* _GIVEN DATA_:
[Start of section]

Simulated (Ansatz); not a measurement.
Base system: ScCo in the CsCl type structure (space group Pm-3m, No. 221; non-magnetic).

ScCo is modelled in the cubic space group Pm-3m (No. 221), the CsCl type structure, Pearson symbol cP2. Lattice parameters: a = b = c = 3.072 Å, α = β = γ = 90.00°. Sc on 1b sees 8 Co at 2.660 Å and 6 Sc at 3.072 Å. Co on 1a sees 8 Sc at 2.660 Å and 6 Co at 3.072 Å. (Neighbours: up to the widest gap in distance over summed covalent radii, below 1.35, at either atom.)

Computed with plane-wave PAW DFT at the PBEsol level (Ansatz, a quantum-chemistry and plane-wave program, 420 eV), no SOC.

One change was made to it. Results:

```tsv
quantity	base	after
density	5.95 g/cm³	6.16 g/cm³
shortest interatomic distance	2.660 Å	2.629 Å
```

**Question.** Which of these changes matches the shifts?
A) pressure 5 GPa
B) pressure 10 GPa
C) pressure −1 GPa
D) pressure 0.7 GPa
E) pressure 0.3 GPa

[End of section]

* _WORK ITEM_:
Retype, exactly and in full, the lines above from the one containing "B) pressure 10 GPa" through the one containing "D) pressure 0.7 GPa".

* _TASK RESULT_:
B) pressure 10 GPa
C) pressure −1 GPa
D) pressure 0.7 GPa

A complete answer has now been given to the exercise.